[Start of Attachment]

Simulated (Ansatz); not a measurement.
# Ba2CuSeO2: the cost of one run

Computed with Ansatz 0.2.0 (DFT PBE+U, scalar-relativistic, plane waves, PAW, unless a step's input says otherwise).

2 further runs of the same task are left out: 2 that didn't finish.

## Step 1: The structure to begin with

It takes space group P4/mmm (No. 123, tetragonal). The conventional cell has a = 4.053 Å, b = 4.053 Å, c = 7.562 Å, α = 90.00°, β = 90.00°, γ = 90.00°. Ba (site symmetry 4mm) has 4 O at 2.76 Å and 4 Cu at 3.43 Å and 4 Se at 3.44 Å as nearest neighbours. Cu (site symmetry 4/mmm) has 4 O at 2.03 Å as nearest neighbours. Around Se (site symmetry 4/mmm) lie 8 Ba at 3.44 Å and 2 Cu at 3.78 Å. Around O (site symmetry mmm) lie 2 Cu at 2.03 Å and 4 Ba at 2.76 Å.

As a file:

[End of Attachment]

◆ **Work task**
Output all of the records, keeping every word exact.

◆ **Written solution**
Simulated (Ansatz); not a measurement.
# Ba2CuSeO2: the cost of one run

Computed with Ansatz 0.2.0 (DFT PBE+U, scalar-relativistic, plane waves, PAW, unless a step's input says otherwise).

2 further runs of the same task are left out: 2 that didn't finish.

## Step 1: The structure to begin with

It takes space group P4/mmm (No. 123, tetragonal). The conventional cell has a = 4.053 Å, b = 4.053 Å, c = 7.562 Å, α = 90.00°, β = 90.00°, γ = 90.00°. Ba (site symmetry 4mm) has 4 O at 2.76 Å and 4 Cu at 3.43 Å and 4 Se at 3.44 Å as nearest neighbours. Cu (site symmetry 4/mmm) has 4 O at 2.03 Å as nearest neighbours. Around Se (site symmetry 4/mmm) lie 8 Ba at 3.44 Å and 2 Cu at 3.78 Å. Around O (site symmetry mmm) lie 2 Cu at 2.03 Å and 4 Ba at 2.76 Å.

As a file:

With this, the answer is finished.